• ASSIGNMENT:
Please output each line of the data exactly as it appears.

━━━━━ THE DATA

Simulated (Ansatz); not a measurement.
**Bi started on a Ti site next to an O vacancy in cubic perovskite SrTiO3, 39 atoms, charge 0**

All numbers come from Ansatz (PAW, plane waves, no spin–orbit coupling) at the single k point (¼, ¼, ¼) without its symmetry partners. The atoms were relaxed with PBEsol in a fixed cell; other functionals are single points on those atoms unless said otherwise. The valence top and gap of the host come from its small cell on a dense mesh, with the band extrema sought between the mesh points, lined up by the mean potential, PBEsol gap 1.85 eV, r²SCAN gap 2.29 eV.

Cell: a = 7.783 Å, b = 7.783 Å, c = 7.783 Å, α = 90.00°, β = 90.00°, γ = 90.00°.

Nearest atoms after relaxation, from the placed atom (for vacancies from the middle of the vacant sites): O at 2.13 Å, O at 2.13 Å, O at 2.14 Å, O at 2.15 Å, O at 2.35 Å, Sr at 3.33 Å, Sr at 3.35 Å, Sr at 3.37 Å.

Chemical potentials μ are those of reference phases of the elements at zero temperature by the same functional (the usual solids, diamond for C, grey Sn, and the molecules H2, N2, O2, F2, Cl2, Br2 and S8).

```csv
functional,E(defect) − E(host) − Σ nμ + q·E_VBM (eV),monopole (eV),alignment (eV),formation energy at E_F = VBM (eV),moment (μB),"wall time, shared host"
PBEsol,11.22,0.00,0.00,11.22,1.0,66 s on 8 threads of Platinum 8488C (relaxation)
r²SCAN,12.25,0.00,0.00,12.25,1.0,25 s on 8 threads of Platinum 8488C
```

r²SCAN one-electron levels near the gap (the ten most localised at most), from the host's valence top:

━━━━━━━━━━

• TASK RESULT:
Simulated (Ansatz); not a measurement.
**Bi started on a Ti site next to an O vacancy in cubic perovskite SrTiO3, 39 atoms, charge 0**

All numbers come from Ansatz (PAW, plane waves, no spin–orbit coupling) at the single k point (¼, ¼, ¼) without its symmetry partners. The atoms were relaxed with PBEsol in a fixed cell; other functionals are single points on those atoms unless said otherwise. The valence top and gap of the host come from its small cell on a dense mesh, with the band extrema sought between the mesh points, lined up by the mean potential, PBEsol gap 1.85 eV, r²SCAN gap 2.29 eV.

Cell: a = 7.783 Å, b = 7.783 Å, c = 7.783 Å, α = 90.00°, β = 90.00°, γ = 90.00°.

Nearest atoms after relaxation, from the placed atom (for vacancies from the middle of the vacant sites): O at 2.13 Å, O at 2.13 Å, O at 2.14 Å, O at 2.15 Å, O at 2.35 Å, Sr at 3.33 Å, Sr at 3.35 Å, Sr at 3.37 Å.

Chemical potentials μ are those of reference phases of the elements at zero temperature by the same functional (the usual solids, diamond for C, grey Sn, and the molecules H2, N2, O2, F2, Cl2, Br2 and S8).

```csv
functional,E(defect) − E(host) − Σ nμ + q·E_VBM (eV),monopole (eV),alignment (eV),formation energy at E_F = VBM (eV),moment (μB),"wall time, shared host"
PBEsol,11.22,0.00,0.00,11.22,1.0,66 s on 8 threads of Platinum 8488C (relaxation)
r²SCAN,12.25,0.00,0.00,12.25,1.0,25 s on 8 threads of Platinum 8488C
```

r²SCAN one-electron levels near the gap (the ten most localised at most), from the host's valence top:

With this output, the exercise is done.